╭─ Data under study
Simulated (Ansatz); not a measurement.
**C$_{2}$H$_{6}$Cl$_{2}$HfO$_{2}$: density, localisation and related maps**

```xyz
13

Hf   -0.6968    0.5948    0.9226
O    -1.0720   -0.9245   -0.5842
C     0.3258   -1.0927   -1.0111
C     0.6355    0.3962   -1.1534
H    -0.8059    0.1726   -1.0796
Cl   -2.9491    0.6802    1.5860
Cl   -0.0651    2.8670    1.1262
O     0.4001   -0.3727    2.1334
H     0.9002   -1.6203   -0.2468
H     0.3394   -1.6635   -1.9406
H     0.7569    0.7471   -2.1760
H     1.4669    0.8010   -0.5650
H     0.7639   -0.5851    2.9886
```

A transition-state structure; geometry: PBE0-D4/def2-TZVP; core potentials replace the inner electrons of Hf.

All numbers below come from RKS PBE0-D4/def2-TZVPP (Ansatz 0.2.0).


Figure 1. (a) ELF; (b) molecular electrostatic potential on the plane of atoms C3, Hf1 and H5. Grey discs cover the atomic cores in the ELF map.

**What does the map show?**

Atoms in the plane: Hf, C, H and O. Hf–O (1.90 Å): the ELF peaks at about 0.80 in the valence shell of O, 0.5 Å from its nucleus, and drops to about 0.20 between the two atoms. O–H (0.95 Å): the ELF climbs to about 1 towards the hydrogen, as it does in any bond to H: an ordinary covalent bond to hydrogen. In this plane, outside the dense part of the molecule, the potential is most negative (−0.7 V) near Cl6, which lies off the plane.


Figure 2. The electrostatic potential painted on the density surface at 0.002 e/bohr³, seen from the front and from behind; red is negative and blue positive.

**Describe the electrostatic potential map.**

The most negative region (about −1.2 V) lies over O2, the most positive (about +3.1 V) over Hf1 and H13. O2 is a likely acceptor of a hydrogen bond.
╰─

Work task: Output the lines above between the one holding "Figure 1. (a)" and the one holding "electrostatic potential map.**", inclusive, with nothing before or after them.

Written solution:
Figure 1. (a) ELF; (b) molecular electrostatic potential on the plane of atoms C3, Hf1 and H5. Grey discs cover the atomic cores in the ELF map.

**What does the map show?**

Atoms in the plane: Hf, C, H and O. Hf–O (1.90 Å): the ELF peaks at about 0.80 in the valence shell of O, 0.5 Å from its nucleus, and drops to about 0.20 between the two atoms. O–H (0.95 Å): the ELF climbs to about 1 towards the hydrogen, as it does in any bond to H: an ordinary covalent bond to hydrogen. In this plane, outside the dense part of the molecule, the potential is most negative (−0.7 V) near Cl6, which lies off the plane.


Figure 2. The electrostatic potential painted on the density surface at 0.002 e/bohr³, seen from the front and from behind; red is negative and blue positive.

**Describe the electrostatic potential map.**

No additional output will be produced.